Stored data:
= = = = = = =
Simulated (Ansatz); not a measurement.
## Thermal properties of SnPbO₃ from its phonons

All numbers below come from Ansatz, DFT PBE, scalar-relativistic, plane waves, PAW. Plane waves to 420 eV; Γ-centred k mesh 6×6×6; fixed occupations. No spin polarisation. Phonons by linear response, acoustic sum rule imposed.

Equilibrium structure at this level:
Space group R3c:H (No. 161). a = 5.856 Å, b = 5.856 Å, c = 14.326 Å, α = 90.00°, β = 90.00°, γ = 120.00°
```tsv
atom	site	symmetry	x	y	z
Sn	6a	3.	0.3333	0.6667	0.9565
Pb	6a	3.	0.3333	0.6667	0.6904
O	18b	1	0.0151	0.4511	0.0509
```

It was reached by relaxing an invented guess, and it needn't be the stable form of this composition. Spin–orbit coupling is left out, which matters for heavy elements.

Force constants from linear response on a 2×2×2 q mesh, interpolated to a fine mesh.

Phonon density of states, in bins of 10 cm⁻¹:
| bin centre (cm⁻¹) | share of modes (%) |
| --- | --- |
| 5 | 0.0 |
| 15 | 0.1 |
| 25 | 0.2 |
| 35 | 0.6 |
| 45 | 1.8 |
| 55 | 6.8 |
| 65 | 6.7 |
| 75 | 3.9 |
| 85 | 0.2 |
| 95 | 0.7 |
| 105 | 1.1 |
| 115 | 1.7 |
= = = = = = =

Brief: Up to and including the line with "Equilibrium structure at", repeat the entries exactly, beginning at their first line.

Solution:
Simulated (Ansatz); not a measurement.
## Thermal properties of SnPbO₃ from its phonons

All numbers below come from Ansatz, DFT PBE, scalar-relativistic, plane waves, PAW. Plane waves to 420 eV; Γ-centred k mesh 6×6×6; fixed occupations. No spin polarisation. Phonons by linear response, acoustic sum rule imposed.

Equilibrium structure at this level:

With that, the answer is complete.